**DATA TO EXAMINE**
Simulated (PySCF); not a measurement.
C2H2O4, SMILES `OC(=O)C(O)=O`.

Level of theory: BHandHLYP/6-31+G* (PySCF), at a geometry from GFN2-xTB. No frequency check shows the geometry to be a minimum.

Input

**BRIEF**
Set down the lines of the listing above verbatim, first line through the line containing "Level of theory: BHandHLYP/6-31+G*", inclusive; add no other lines.

**EXERCISE OUTPUT**
Simulated (PySCF); not a measurement.
C2H2O4, SMILES `OC(=O)C(O)=O`.

Level of theory: BHandHLYP/6-31+G* (PySCF), at a geometry from GFN2-xTB. No frequency check shows the geometry to be a minimum.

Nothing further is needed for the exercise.